════════════════════

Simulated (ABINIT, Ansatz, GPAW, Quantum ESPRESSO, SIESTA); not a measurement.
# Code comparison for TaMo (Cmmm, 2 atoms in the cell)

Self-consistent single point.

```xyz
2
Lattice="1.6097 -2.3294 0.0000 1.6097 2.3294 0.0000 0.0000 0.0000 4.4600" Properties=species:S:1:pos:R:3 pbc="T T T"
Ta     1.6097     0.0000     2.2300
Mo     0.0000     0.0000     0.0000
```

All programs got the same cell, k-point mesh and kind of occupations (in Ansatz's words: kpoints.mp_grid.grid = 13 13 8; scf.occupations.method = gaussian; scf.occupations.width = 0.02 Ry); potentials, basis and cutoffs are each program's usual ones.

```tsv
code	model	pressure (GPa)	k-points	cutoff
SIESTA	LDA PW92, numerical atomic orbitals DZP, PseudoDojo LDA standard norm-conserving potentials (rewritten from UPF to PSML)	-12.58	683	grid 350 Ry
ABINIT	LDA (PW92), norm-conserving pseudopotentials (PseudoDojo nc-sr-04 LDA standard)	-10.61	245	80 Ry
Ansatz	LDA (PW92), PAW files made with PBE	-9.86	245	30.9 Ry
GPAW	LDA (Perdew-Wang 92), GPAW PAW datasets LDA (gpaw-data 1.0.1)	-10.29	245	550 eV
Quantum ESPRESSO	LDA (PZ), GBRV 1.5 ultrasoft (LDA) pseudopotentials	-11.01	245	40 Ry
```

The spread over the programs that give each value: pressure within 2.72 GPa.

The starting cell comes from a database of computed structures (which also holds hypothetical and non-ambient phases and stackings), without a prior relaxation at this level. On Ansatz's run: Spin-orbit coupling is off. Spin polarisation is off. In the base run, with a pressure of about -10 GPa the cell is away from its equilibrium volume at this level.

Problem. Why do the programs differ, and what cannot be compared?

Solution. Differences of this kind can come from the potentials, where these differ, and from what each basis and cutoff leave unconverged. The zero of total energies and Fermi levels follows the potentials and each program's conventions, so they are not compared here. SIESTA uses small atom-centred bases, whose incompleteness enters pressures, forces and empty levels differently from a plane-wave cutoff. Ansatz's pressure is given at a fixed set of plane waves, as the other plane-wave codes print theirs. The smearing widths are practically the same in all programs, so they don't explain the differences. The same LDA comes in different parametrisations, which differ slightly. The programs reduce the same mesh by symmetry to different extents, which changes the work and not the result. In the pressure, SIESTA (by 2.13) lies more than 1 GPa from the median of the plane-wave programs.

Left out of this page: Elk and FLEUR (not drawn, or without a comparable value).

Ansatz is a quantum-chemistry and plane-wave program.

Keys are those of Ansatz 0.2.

════════════════════

Work item — Reproduce exactly, and only, the part of the listing above that begins at the line with "Self-consistent single point." and goes on through the line with "Problem. Why do".

Answer box —
Self-consistent single point.

```xyz
2
Lattice="1.6097 -2.3294 0.0000 1.6097 2.3294 0.0000 0.0000 0.0000 4.4600" Properties=species:S:1:pos:R:3 pbc="T T T"
Ta     1.6097     0.0000     2.2300
Mo     0.0000     0.0000     0.0000
```

All programs got the same cell, k-point mesh and kind of occupations (in Ansatz's words: kpoints.mp_grid.grid = 13 13 8; scf.occupations.method = gaussian; scf.occupations.width = 0.02 Ry); potentials, basis and cutoffs are each program's usual ones.

```tsv
code	model	pressure (GPa)	k-points	cutoff
SIESTA	LDA PW92, numerical atomic orbitals DZP, PseudoDojo LDA standard norm-conserving potentials (rewritten from UPF to PSML)	-12.58	683	grid 350 Ry
ABINIT	LDA (PW92), norm-conserving pseudopotentials (PseudoDojo nc-sr-04 LDA standard)	-10.61	245	80 Ry
Ansatz	LDA (PW92), PAW files made with PBE	-9.86	245	30.9 Ry
GPAW	LDA (Perdew-Wang 92), GPAW PAW datasets LDA (gpaw-data 1.0.1)	-10.29	245	550 eV
Quantum ESPRESSO	LDA (PZ), GBRV 1.5 ultrasoft (LDA) pseudopotentials	-11.01	245	40 Ry
```

The spread over the programs that give each value: pressure within 2.72 GPa.

The starting cell comes from a database of computed structures (which also holds hypothetical and non-ambient phases and stackings), without a prior relaxation at this level. On Ansatz's run: Spin-orbit coupling is off. Spin polarisation is off. In the base run, with a pressure of about -10 GPa the cell is away from its equilibrium volume at this level.

Problem. Why do the programs differ, and what cannot be compared?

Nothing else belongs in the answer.